#####
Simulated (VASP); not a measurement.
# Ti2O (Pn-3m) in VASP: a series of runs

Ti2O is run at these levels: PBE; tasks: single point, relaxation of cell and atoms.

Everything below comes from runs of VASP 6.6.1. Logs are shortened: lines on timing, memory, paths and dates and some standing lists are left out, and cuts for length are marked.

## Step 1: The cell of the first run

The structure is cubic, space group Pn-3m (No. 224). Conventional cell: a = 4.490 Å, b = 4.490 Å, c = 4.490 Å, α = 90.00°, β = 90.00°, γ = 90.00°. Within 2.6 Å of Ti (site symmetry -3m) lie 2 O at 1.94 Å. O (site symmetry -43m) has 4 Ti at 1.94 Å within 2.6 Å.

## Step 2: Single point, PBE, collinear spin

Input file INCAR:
#####

- **Work item**: Retype the data shown above so that each line matches the original.

- **Expected answer**:
Simulated (VASP); not a measurement.
# Ti2O (Pn-3m) in VASP: a series of runs

Ti2O is run at these levels: PBE; tasks: single point, relaxation of cell and atoms.

Everything below comes from runs of VASP 6.6.1. Logs are shortened: lines on timing, memory, paths and dates and some standing lists are left out, and cuts for length are marked.

## Step 1: The cell of the first run

The structure is cubic, space group Pn-3m (No. 224). Conventional cell: a = 4.490 Å, b = 4.490 Å, c = 4.490 Å, α = 90.00°, β = 90.00°, γ = 90.00°. Within 2.6 Å of Ti (site symmetry -3m) lie 2 O at 1.94 Å. O (site symmetry -43m) has 4 Ti at 1.94 Å within 2.6 Å.

## Step 2: Single point, PBE, collinear spin

Input file INCAR:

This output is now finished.